(EXERCISE DATA)

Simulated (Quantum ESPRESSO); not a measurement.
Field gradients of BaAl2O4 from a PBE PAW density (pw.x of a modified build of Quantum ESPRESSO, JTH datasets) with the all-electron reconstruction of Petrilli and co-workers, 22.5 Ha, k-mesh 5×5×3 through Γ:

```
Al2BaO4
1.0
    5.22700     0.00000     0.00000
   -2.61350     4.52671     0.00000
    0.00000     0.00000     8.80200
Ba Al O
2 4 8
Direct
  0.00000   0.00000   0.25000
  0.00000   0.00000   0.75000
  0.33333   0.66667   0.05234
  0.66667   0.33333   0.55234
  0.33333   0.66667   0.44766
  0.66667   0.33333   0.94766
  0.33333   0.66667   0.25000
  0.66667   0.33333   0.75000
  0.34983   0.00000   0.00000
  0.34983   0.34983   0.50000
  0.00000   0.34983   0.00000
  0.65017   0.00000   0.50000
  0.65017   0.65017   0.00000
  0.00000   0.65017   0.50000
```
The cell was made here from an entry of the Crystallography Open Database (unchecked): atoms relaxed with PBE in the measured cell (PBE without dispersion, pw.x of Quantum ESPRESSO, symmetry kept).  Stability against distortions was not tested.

(End EXERCISE DATA)

(WORK REQUEST) When you reach the end of the data, write every line out again verbatim.

(WRITTEN ANSWER)
Simulated (Quantum ESPRESSO); not a measurement.
Field gradients of BaAl2O4 from a PBE PAW density (pw.x of a modified build of Quantum ESPRESSO, JTH datasets) with the all-electron reconstruction of Petrilli and co-workers, 22.5 Ha, k-mesh 5×5×3 through Γ:

```
Al2BaO4
1.0
    5.22700     0.00000     0.00000
   -2.61350     4.52671     0.00000
    0.00000     0.00000     8.80200
Ba Al O
2 4 8
Direct
  0.00000   0.00000   0.25000
  0.00000   0.00000   0.75000
  0.33333   0.66667   0.05234
  0.66667   0.33333   0.55234
  0.33333   0.66667   0.44766
  0.66667   0.33333   0.94766
  0.33333   0.66667   0.25000
  0.66667   0.33333   0.75000
  0.34983   0.00000   0.00000
  0.34983   0.34983   0.50000
  0.00000   0.34983   0.00000
  0.65017   0.00000   0.50000
  0.65017   0.65017   0.00000
  0.00000   0.65017   0.50000
```
The cell was made here from an entry of the Crystallography Open Database (unchecked): atoms relaxed with PBE in the measured cell (PBE without dispersion, pw.x of Quantum ESPRESSO, symmetry kept).  Stability against distortions was not tested.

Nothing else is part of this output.